» **EXTRACTED ENTRIES**
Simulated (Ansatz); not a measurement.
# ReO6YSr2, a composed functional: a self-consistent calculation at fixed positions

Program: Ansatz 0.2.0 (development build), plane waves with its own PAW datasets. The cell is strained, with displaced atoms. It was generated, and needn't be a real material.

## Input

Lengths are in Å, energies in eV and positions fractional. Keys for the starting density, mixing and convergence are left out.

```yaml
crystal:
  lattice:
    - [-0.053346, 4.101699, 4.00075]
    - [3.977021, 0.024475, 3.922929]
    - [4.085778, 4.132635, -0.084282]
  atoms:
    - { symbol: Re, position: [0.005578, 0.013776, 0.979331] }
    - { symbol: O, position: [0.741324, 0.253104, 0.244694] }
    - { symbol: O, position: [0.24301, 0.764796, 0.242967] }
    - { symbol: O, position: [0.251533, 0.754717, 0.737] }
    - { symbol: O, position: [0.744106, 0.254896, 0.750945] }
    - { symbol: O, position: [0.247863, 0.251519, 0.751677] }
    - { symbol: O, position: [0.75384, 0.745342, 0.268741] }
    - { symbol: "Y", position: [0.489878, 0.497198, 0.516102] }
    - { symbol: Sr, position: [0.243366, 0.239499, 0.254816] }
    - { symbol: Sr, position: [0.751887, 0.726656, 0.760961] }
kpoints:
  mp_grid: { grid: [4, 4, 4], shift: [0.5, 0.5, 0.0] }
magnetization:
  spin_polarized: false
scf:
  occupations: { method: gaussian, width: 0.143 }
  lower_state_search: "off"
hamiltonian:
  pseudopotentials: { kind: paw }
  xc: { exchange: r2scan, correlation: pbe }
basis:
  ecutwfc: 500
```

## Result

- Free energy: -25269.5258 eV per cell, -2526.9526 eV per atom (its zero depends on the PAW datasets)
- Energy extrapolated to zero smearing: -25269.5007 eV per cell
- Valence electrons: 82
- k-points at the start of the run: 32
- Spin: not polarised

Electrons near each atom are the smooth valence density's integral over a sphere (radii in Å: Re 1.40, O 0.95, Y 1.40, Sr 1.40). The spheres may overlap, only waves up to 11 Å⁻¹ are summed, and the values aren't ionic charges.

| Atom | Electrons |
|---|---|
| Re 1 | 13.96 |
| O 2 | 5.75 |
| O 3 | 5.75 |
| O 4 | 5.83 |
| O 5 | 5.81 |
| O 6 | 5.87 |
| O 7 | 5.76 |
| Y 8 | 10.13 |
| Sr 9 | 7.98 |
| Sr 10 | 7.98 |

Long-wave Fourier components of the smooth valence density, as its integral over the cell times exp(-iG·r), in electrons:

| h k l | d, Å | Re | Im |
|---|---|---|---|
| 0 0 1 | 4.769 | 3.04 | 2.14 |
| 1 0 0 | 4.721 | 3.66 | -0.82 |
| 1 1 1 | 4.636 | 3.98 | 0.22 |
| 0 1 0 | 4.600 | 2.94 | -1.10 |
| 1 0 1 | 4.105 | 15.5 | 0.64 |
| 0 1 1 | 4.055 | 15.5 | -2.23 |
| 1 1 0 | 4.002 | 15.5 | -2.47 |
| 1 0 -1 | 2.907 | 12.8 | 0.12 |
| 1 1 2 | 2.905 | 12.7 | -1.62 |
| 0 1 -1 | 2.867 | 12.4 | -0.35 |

» **ASSIGNMENT**
Everything from the first line above through the line that contains "3.04 | 2.14 |" should be duplicated exactly, please, and nothing beyond it.

» **TASK RESULT**
Simulated (Ansatz); not a measurement.
# ReO6YSr2, a composed functional: a self-consistent calculation at fixed positions

Program: Ansatz 0.2.0 (development build), plane waves with its own PAW datasets. The cell is strained, with displaced atoms. It was generated, and needn't be a real material.

## Input

Lengths are in Å, energies in eV and positions fractional. Keys for the starting density, mixing and convergence are left out.

```yaml
crystal:
  lattice:
    - [-0.053346, 4.101699, 4.00075]
    - [3.977021, 0.024475, 3.922929]
    - [4.085778, 4.132635, -0.084282]
  atoms:
    - { symbol: Re, position: [0.005578, 0.013776, 0.979331] }
    - { symbol: O, position: [0.741324, 0.253104, 0.244694] }
    - { symbol: O, position: [0.24301, 0.764796, 0.242967] }
    - { symbol: O, position: [0.251533, 0.754717, 0.737] }
    - { symbol: O, position: [0.744106, 0.254896, 0.750945] }
    - { symbol: O, position: [0.247863, 0.251519, 0.751677] }
    - { symbol: O, position: [0.75384, 0.745342, 0.268741] }
    - { symbol: "Y", position: [0.489878, 0.497198, 0.516102] }
    - { symbol: Sr, position: [0.243366, 0.239499, 0.254816] }
    - { symbol: Sr, position: [0.751887, 0.726656, 0.760961] }
kpoints:
  mp_grid: { grid: [4, 4, 4], shift: [0.5, 0.5, 0.0] }
magnetization:
  spin_polarized: false
scf:
  occupations: { method: gaussian, width: 0.143 }
  lower_state_search: "off"
hamiltonian:
  pseudopotentials: { kind: paw }
  xc: { exchange: r2scan, correlation: pbe }
basis:
  ecutwfc: 500
```

## Result

- Free energy: -25269.5258 eV per cell, -2526.9526 eV per atom (its zero depends on the PAW datasets)
- Energy extrapolated to zero smearing: -25269.5007 eV per cell
- Valence electrons: 82
- k-points at the start of the run: 32
- Spin: not polarised

Electrons near each atom are the smooth valence density's integral over a sphere (radii in Å: Re 1.40, O 0.95, Y 1.40, Sr 1.40). The spheres may overlap, only waves up to 11 Å⁻¹ are summed, and the values aren't ionic charges.

| Atom | Electrons |
|---|---|
| Re 1 | 13.96 |
| O 2 | 5.75 |
| O 3 | 5.75 |
| O 4 | 5.83 |
| O 5 | 5.81 |
| O 6 | 5.87 |
| O 7 | 5.76 |
| Y 8 | 10.13 |
| Sr 9 | 7.98 |
| Sr 10 | 7.98 |

Long-wave Fourier components of the smooth valence density, as its integral over the cell times exp(-iG·r), in electrons:

| h k l | d, Å | Re | Im |
|---|---|---|---|
| 0 0 1 | 4.769 | 3.04 | 2.14 |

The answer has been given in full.